### Supplied records
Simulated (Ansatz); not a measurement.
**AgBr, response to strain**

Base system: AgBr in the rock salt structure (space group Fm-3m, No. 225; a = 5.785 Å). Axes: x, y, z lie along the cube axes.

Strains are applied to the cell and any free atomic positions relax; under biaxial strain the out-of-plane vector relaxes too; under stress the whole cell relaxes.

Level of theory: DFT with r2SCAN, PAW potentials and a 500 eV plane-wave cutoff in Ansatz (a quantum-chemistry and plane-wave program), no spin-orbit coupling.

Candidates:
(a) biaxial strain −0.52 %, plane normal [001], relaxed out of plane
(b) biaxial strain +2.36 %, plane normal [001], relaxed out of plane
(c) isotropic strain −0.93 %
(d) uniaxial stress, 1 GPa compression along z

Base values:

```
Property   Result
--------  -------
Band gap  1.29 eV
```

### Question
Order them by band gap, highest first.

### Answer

### Requirement
Your answer should be exactly the lines of the data above, from the first through the line containing "Strains are applied".

### Result
Simulated (Ansatz); not a measurement.
**AgBr, response to strain**

Base system: AgBr in the rock salt structure (space group Fm-3m, No. 225; a = 5.785 Å). Axes: x, y, z lie along the cube axes.

Strains are applied to the cell and any free atomic positions relax; under biaxial strain the out-of-plane vector relaxes too; under stress the whole cell relaxes.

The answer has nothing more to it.